» RECORDS PROVIDED
● ● ● ●

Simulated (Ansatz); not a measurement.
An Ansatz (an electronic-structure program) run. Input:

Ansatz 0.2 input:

● ● ● ●

» ASSIGNMENT
Could you retype all of the entries exactly, leaving none out?

» TASK SOLUTION
Simulated (Ansatz); not a measurement.
An Ansatz (an electronic-structure program) run. Input:

Ansatz 0.2 input:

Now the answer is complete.